**WORK REQUEST**. Up to and including the line that contains "Atoms are counted", reproduce every line exactly, beginning with the first line below.

**DATASET RECORDS**.
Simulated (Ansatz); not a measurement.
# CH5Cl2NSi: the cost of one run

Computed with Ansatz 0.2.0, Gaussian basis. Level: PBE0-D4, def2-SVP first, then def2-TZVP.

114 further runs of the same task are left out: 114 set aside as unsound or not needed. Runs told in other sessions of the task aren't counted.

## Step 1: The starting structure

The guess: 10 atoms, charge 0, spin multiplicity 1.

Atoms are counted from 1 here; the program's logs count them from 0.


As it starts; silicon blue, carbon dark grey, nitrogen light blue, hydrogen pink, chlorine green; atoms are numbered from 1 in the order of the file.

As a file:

**ANSWER AREA**.
Simulated (Ansatz); not a measurement.
# CH5Cl2NSi: the cost of one run

Computed with Ansatz 0.2.0, Gaussian basis. Level: PBE0-D4, def2-SVP first, then def2-TZVP.

114 further runs of the same task are left out: 114 set aside as unsound or not needed. Runs told in other sessions of the task aren't counted.

## Step 1: The starting structure

The guess: 10 atoms, charge 0, spin multiplicity 1.

Atoms are counted from 1 here; the program's logs count them from 0.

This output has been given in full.